----------------------------------------

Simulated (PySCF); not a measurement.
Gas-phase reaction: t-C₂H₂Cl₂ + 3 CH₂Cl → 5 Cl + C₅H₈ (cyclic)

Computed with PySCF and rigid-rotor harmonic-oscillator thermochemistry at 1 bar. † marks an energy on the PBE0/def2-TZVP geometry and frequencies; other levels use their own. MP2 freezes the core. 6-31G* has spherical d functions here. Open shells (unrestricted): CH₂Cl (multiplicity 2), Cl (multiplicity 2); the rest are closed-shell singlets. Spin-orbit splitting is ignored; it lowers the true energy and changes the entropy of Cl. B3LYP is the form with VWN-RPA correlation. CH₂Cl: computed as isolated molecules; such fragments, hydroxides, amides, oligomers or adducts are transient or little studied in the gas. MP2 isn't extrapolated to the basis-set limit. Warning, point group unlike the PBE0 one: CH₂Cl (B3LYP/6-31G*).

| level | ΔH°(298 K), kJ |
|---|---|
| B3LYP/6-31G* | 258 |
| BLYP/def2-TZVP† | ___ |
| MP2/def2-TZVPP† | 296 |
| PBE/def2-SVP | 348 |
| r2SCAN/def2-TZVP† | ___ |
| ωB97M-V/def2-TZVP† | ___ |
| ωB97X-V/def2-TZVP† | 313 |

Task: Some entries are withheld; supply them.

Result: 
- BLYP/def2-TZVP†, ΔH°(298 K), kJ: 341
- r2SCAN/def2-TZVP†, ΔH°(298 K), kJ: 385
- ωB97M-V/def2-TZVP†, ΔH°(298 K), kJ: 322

----------------------------------------

**Work order**
Exact reproduction is required: output the lines from the start of the entries above through the line with "Gas-phase reaction: t-C₂H₂Cl₂".

**Problem solution**
Simulated (PySCF); not a measurement.
Gas-phase reaction: t-C₂H₂Cl₂ + 3 CH₂Cl → 5 Cl + C₅H₈ (cyclic)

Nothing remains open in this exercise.